┄┄┄┄┄┄┄┄┄┄
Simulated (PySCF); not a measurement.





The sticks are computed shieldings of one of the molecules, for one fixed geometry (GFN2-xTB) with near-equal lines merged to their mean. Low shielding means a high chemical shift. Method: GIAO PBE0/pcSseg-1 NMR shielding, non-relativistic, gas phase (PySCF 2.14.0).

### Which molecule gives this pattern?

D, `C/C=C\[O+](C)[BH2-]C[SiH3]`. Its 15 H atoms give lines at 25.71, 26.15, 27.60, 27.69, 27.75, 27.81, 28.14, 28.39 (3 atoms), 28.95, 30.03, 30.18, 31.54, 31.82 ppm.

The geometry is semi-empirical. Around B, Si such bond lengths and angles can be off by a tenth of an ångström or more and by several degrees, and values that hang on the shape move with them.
┄┄┄┄┄┄┄┄┄┄

▸ Task item: Could you transcribe the whole listing above without any edits?

▸ Your response:
Simulated (PySCF); not a measurement.





The sticks are computed shieldings of one of the molecules, for one fixed geometry (GFN2-xTB) with near-equal lines merged to their mean. Low shielding means a high chemical shift. Method: GIAO PBE0/pcSseg-1 NMR shielding, non-relativistic, gas phase (PySCF 2.14.0).

### Which molecule gives this pattern?

D, `C/C=C\[O+](C)[BH2-]C[SiH3]`. Its 15 H atoms give lines at 25.71, 26.15, 27.60, 27.69, 27.75, 27.81, 28.14, 28.39 (3 atoms), 28.95, 30.03, 30.18, 31.54, 31.82 ppm.

The geometry is semi-empirical. Around B, Si such bond lengths and angles can be off by a tenth of an ångström or more and by several degrees, and values that hang on the shape move with them.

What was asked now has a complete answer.